Work request
Transcribe only the lines between the first line of the records and the line containing "Forces are removed", inclusive, exactly as written.

Study material
━━━━━━━━━━━━━━━━━━━━━━━━━━━━━━
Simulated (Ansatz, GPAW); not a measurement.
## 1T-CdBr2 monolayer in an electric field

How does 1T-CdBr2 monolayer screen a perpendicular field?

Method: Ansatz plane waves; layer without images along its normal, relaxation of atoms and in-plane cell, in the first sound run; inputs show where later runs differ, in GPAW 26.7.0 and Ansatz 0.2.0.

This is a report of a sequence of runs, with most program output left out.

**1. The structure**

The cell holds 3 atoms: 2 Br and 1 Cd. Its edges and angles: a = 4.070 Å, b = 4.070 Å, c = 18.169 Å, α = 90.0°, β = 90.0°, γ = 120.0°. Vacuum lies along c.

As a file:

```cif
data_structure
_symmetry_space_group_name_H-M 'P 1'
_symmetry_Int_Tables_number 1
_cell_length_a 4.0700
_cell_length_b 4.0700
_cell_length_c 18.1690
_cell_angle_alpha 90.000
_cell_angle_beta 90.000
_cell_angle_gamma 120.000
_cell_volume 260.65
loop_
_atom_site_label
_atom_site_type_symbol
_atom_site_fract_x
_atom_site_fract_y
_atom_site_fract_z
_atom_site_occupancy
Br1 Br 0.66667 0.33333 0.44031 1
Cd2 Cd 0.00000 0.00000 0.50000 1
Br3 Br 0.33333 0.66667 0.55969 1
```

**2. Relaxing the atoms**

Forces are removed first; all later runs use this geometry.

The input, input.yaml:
━━━━━━━━━━━━━━━━━━━━━━━━━━━━━━

Written reply
Simulated (Ansatz, GPAW); not a measurement.
## 1T-CdBr2 monolayer in an electric field

How does 1T-CdBr2 monolayer screen a perpendicular field?

Method: Ansatz plane waves; layer without images along its normal, relaxation of atoms and in-plane cell, in the first sound run; inputs show where later runs differ, in GPAW 26.7.0 and Ansatz 0.2.0.

This is a report of a sequence of runs, with most program output left out.

**1. The structure**

The cell holds 3 atoms: 2 Br and 1 Cd. Its edges and angles: a = 4.070 Å, b = 4.070 Å, c = 18.169 Å, α = 90.0°, β = 90.0°, γ = 120.0°. Vacuum lies along c.

As a file:

```cif
data_structure
_symmetry_space_group_name_H-M 'P 1'
_symmetry_Int_Tables_number 1
_cell_length_a 4.0700
_cell_length_b 4.0700
_cell_length_c 18.1690
_cell_angle_alpha 90.000
_cell_angle_beta 90.000
_cell_angle_gamma 120.000
_cell_volume 260.65
loop_
_atom_site_label
_atom_site_type_symbol
_atom_site_fract_x
_atom_site_fract_y
_atom_site_fract_z
_atom_site_occupancy
Br1 Br 0.66667 0.33333 0.44031 1
Cd2 Cd 0.00000 0.00000 0.50000 1
Br3 Br 0.33333 0.66667 0.55969 1
```

**2. Relaxing the atoms**

Forces are removed first; all later runs use this geometry.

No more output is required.